◆ **DATASET**
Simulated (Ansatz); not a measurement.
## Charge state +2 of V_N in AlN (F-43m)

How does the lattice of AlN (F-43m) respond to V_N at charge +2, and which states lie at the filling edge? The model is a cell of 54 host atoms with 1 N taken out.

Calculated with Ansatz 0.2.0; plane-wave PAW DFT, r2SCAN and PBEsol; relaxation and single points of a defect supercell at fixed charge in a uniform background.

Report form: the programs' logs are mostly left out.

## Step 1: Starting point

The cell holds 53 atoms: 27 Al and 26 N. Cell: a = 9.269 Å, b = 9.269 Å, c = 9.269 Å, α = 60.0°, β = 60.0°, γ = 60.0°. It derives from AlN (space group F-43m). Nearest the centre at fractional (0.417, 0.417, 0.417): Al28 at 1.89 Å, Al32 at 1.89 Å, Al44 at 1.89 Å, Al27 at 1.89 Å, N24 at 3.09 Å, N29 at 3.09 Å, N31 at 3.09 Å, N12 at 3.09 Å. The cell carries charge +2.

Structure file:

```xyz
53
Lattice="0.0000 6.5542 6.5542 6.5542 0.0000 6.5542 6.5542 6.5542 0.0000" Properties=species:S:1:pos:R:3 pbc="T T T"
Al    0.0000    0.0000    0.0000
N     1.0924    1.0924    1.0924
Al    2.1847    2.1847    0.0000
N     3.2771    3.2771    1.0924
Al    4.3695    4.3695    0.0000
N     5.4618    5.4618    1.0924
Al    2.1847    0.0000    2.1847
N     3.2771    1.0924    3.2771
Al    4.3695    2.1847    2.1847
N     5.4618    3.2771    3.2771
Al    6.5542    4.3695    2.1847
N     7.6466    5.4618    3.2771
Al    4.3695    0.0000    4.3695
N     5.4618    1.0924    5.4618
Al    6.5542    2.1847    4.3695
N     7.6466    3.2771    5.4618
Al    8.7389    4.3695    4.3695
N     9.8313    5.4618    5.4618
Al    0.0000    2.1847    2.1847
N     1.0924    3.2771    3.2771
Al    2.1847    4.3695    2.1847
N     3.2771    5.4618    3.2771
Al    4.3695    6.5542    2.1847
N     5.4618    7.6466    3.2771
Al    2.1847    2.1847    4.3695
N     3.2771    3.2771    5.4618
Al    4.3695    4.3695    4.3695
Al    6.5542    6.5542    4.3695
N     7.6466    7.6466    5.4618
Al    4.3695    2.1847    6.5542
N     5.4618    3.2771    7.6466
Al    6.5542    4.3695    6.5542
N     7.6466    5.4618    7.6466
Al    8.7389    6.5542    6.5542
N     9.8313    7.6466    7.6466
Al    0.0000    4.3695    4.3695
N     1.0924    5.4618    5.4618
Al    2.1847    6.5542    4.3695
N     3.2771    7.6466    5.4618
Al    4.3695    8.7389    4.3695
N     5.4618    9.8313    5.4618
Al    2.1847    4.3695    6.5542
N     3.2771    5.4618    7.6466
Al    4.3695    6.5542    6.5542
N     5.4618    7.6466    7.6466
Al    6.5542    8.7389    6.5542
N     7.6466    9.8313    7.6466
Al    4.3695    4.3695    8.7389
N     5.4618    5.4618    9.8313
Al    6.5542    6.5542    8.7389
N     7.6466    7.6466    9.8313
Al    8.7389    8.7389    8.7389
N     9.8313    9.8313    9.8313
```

◆ **TASK ITEM**
Only the lines from the first line of the records through the line containing "## Step 1: Starting point" should be repeated, exactly as they appear.

◆ **EXPECTED ANSWER**
Simulated (Ansatz); not a measurement.
## Charge state +2 of V_N in AlN (F-43m)

How does the lattice of AlN (F-43m) respond to V_N at charge +2, and which states lie at the filling edge? The model is a cell of 54 host atoms with 1 N taken out.

Calculated with Ansatz 0.2.0; plane-wave PAW DFT, r2SCAN and PBEsol; relaxation and single points of a defect supercell at fixed charge in a uniform background.

Report form: the programs' logs are mostly left out.

## Step 1: Starting point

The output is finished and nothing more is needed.